Assigned task
Beginning with the first line and ending with the one containing "(1) What are", copy the lines of the listing below exactly; omit everything else.

=== Section Start ===

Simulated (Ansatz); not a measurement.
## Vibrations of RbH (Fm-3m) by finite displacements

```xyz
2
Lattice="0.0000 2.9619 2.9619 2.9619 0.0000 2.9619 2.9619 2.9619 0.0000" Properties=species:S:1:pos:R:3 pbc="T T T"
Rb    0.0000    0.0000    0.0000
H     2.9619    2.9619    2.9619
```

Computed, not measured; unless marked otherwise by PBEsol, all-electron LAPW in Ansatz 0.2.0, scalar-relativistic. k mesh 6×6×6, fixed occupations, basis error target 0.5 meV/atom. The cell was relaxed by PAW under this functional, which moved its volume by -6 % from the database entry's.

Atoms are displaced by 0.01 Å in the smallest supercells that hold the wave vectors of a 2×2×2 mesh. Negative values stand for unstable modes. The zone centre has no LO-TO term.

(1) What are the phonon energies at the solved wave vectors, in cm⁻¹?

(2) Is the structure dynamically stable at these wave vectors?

=== Section End ===

Exercise response
Simulated (Ansatz); not a measurement.
## Vibrations of RbH (Fm-3m) by finite displacements

```xyz
2
Lattice="0.0000 2.9619 2.9619 2.9619 0.0000 2.9619 2.9619 2.9619 0.0000" Properties=species:S:1:pos:R:3 pbc="T T T"
Rb    0.0000    0.0000    0.0000
H     2.9619    2.9619    2.9619
```

Computed, not measured; unless marked otherwise by PBEsol, all-electron LAPW in Ansatz 0.2.0, scalar-relativistic. k mesh 6×6×6, fixed occupations, basis error target 0.5 meV/atom. The cell was relaxed by PAW under this functional, which moved its volume by -6 % from the database entry's.

Atoms are displaced by 0.01 Å in the smallest supercells that hold the wave vectors of a 2×2×2 mesh. Negative values stand for unstable modes. The zone centre has no LO-TO term.

(1) What are the phonon energies at the solved wave vectors, in cm⁻¹?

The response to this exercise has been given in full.